When the line containing "(1) Rank the" appears in the entries below, begin printing there and stop after the line containing "A. relaxation of"; print each of those lines exactly and no other line.

+---+
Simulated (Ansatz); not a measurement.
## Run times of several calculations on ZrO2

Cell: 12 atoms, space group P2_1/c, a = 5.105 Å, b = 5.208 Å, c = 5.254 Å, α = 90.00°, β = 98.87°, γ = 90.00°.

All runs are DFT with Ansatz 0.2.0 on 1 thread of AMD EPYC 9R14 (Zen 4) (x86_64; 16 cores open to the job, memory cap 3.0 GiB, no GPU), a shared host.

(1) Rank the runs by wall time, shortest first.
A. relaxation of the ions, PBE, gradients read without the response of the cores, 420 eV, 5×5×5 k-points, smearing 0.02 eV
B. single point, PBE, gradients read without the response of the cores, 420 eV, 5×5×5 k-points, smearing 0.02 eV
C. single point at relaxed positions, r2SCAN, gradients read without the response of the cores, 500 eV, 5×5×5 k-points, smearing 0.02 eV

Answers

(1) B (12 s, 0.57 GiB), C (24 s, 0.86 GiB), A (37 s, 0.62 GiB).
+---+

PROBLEM SOLUTION:
(1) Rank the runs by wall time, shortest first.
A. relaxation of the ions, PBE, gradients read without the response of the cores, 420 eV, 5×5×5 k-points, smearing 0.02 eV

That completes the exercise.